_SOURCE MATERIAL_:
# # #
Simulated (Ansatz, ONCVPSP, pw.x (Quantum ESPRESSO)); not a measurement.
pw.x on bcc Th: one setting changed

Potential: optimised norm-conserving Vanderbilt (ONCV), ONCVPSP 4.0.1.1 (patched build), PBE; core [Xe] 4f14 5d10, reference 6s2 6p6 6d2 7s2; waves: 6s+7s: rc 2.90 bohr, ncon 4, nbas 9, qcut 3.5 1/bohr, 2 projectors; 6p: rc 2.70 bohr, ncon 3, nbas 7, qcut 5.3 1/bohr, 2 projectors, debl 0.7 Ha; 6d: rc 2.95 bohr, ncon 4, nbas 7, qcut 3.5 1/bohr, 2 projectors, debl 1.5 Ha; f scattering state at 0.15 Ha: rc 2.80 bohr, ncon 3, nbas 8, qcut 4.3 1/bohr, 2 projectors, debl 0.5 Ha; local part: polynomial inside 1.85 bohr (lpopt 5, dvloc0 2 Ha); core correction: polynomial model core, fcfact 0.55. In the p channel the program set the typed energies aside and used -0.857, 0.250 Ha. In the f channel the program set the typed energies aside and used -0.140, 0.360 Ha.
# # #

_ASSIGNED TASK_:
What is wanted is every line from the first line of the entries through the line that contains "pw.x on bcc Th: one setting changed", given again exactly.

_YOUR RESPONSE_:
Simulated (Ansatz, ONCVPSP, pw.x (Quantum ESPRESSO)); not a measurement.
pw.x on bcc Th: one setting changed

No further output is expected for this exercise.